Return each line of the listing exactly as written.

PROVIDED INFORMATION below:

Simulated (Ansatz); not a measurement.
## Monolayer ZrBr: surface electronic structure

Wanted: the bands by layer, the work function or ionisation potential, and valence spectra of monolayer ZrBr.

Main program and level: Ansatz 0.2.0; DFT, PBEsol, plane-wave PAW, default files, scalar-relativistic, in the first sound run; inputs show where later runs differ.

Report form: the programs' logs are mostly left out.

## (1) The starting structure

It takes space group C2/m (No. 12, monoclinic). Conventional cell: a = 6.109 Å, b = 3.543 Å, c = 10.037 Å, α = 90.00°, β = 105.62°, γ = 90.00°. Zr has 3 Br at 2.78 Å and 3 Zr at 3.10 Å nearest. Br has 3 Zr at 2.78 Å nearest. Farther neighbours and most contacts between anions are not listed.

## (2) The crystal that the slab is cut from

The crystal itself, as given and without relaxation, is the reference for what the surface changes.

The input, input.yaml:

End of PROVIDED INFORMATION.

__EXERCISE RESPONSE__
Simulated (Ansatz); not a measurement.
## Monolayer ZrBr: surface electronic structure

Wanted: the bands by layer, the work function or ionisation potential, and valence spectra of monolayer ZrBr.

Main program and level: Ansatz 0.2.0; DFT, PBEsol, plane-wave PAW, default files, scalar-relativistic, in the first sound run; inputs show where later runs differ.

Report form: the programs' logs are mostly left out.

## (1) The starting structure

It takes space group C2/m (No. 12, monoclinic). Conventional cell: a = 6.109 Å, b = 3.543 Å, c = 10.037 Å, α = 90.00°, β = 105.62°, γ = 90.00°. Zr has 3 Br at 2.78 Å and 3 Zr at 3.10 Å nearest. Br has 3 Zr at 2.78 Å nearest. Farther neighbours and most contacts between anions are not listed.

## (2) The crystal that the slab is cut from

The crystal itself, as given and without relaxation, is the reference for what the surface changes.

The input, input.yaml:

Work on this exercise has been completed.